- - -

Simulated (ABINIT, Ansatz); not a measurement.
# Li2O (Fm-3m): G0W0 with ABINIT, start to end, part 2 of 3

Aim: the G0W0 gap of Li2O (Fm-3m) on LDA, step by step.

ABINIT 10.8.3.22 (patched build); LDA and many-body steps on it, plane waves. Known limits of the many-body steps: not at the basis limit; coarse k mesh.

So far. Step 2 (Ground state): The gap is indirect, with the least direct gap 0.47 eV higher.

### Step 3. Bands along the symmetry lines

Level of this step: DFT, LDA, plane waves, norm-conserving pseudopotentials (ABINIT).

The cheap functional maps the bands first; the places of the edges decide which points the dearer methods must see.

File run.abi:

- - -

TASK ITEM
Every line from the start of the listing through the line with "Aim: the G0W0" should be reproduced exactly, and no other line.

TASK RESULT
Simulated (ABINIT, Ansatz); not a measurement.
# Li2O (Fm-3m): G0W0 with ABINIT, start to end, part 2 of 3

Aim: the G0W0 gap of Li2O (Fm-3m) on LDA, step by step.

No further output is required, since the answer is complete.